# Extracted entries:
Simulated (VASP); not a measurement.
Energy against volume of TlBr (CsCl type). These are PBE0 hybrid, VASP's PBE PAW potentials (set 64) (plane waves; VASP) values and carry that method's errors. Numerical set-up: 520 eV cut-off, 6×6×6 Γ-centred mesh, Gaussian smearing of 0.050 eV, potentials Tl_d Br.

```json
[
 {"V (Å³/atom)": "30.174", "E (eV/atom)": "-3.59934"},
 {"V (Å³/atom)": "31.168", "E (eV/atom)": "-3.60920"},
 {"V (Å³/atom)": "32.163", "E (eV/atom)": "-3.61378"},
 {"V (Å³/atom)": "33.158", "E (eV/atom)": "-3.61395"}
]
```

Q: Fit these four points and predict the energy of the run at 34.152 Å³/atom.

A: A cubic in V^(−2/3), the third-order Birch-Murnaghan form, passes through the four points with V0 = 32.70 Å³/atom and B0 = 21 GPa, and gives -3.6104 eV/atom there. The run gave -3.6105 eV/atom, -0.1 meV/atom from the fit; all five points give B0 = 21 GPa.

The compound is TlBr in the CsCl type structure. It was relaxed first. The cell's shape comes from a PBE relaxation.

# Brief:
Everything above from the line with "Q: Fit these" to the line with "A: A cubic in", both included, must be repeated exactly, and nothing outside that range.

# Task output:
Q: Fit these four points and predict the energy of the run at 34.152 Å³/atom.

A: A cubic in V^(−2/3), the third-order Birch-Murnaghan form, passes through the four points with V0 = 32.70 Å³/atom and B0 = 21 GPa, and gives -3.6104 eV/atom there. The run gave -3.6105 eV/atom, -0.1 meV/atom from the fit; all five points give B0 = 21 GPa.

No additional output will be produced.